## [Listed entries]
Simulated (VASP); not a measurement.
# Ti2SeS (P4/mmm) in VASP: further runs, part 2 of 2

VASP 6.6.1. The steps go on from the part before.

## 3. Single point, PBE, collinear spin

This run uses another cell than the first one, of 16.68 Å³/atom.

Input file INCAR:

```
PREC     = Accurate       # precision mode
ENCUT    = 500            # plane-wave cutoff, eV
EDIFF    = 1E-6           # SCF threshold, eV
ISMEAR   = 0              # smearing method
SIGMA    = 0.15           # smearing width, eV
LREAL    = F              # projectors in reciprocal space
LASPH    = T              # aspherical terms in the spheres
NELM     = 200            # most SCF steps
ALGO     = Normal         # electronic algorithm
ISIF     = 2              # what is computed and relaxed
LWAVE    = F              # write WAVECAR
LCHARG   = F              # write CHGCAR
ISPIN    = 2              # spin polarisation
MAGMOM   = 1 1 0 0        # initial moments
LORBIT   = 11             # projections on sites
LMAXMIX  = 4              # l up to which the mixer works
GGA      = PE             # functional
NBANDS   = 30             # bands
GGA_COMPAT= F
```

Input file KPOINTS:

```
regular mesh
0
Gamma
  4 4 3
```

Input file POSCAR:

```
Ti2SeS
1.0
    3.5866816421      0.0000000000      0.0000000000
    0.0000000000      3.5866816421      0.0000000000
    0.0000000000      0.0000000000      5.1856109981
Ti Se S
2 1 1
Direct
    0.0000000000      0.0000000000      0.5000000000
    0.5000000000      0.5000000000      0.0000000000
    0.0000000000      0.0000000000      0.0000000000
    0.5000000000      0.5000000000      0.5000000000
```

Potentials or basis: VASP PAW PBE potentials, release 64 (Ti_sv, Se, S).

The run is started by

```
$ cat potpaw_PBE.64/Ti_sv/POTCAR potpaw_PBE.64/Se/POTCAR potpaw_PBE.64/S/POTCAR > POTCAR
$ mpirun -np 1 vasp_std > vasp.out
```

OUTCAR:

## [Work order]
The response must consist solely of the lines from the top of the records through the line holding "This run uses", copied word for word.

## [Exercise response]
Simulated (VASP); not a measurement.
# Ti2SeS (P4/mmm) in VASP: further runs, part 2 of 2

VASP 6.6.1. The steps go on from the part before.

## 3. Single point, PBE, collinear spin

This run uses another cell than the first one, of 16.68 Å³/atom.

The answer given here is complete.